REQUIREMENT
Repeat, please, only the lines from the top of the data down to the line with "## Electronic structure"; include both of those lines.

DATASET EXTRACT

-*-*-

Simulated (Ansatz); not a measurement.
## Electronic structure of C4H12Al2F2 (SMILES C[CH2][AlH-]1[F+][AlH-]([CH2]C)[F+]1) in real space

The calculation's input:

-*-*-

RESPONSE AREA
Simulated (Ansatz); not a measurement.
## Electronic structure of C4H12Al2F2 (SMILES C[CH2][AlH-]1[F+][AlH-]([CH2]C)[F+]1) in real space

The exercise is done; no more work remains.